## WORK ITEM
Only the lines below between the ones containing "All values below" and "- band gap (on", inclusive, are to be reproduced, each exactly as it stands.

****

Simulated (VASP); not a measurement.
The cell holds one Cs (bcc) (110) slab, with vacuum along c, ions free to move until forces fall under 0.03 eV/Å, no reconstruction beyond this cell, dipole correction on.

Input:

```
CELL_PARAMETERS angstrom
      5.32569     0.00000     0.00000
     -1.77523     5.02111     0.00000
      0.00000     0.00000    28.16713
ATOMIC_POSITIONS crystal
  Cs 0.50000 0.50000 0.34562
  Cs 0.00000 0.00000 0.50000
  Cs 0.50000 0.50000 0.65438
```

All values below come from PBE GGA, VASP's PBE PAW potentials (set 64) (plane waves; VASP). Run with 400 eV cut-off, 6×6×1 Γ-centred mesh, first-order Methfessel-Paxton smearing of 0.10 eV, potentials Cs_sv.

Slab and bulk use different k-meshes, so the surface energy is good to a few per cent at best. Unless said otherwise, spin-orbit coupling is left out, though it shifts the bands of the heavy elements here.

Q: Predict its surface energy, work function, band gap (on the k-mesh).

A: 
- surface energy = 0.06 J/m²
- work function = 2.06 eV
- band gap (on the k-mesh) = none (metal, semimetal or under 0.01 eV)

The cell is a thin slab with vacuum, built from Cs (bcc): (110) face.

****

## TASK SOLUTION
All values below come from PBE GGA, VASP's PBE PAW potentials (set 64) (plane waves; VASP). Run with 400 eV cut-off, 6×6×1 Γ-centred mesh, first-order Methfessel-Paxton smearing of 0.10 eV, potentials Cs_sv.

Slab and bulk use different k-meshes, so the surface energy is good to a few per cent at best. Unless said otherwise, spin-orbit coupling is left out, though it shifts the bands of the heavy elements here.

Q: Predict its surface energy, work function, band gap (on the k-mesh).

A: 
- surface energy = 0.06 J/m²
- work function = 2.06 eV
- band gap (on the k-mesh) = none (metal, semimetal or under 0.01 eV)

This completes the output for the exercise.